**** Dataset extract ****

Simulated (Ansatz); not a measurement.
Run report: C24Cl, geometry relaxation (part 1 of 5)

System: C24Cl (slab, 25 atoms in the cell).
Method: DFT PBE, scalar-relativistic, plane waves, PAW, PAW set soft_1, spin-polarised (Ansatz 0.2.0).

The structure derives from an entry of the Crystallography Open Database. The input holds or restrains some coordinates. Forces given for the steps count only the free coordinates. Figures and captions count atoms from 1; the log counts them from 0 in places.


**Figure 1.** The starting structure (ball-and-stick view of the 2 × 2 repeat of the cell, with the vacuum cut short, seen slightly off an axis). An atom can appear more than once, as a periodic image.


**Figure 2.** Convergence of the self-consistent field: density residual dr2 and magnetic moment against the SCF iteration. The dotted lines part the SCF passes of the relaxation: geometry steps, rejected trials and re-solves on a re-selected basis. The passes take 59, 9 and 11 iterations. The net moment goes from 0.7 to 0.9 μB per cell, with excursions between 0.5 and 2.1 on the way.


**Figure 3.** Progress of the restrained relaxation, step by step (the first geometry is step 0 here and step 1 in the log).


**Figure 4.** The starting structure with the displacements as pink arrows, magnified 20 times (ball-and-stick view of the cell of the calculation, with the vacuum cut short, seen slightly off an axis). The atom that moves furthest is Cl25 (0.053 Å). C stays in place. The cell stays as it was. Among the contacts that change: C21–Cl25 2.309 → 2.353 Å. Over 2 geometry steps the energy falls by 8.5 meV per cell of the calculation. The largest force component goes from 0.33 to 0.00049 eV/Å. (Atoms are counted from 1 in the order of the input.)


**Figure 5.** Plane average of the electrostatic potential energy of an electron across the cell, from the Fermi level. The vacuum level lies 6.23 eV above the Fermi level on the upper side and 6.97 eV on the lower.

****

### Assignment
Set down the lines of the listing above verbatim, first line through the line containing "in the log).", inclusive; add no other lines.

### Answer box
Simulated (Ansatz); not a measurement.
Run report: C24Cl, geometry relaxation (part 1 of 5)

System: C24Cl (slab, 25 atoms in the cell).
Method: DFT PBE, scalar-relativistic, plane waves, PAW, PAW set soft_1, spin-polarised (Ansatz 0.2.0).

The structure derives from an entry of the Crystallography Open Database. The input holds or restrains some coordinates. Forces given for the steps count only the free coordinates. Figures and captions count atoms from 1; the log counts them from 0 in places.


**Figure 1.** The starting structure (ball-and-stick view of the 2 × 2 repeat of the cell, with the vacuum cut short, seen slightly off an axis). An atom can appear more than once, as a periodic image.


**Figure 2.** Convergence of the self-consistent field: density residual dr2 and magnetic moment against the SCF iteration. The dotted lines part the SCF passes of the relaxation: geometry steps, rejected trials and re-solves on a re-selected basis. The passes take 59, 9 and 11 iterations. The net moment goes from 0.7 to 0.9 μB per cell, with excursions between 0.5 and 2.1 on the way.


**Figure 3.** Progress of the restrained relaxation, step by step (the first geometry is step 0 here and step 1 in the log).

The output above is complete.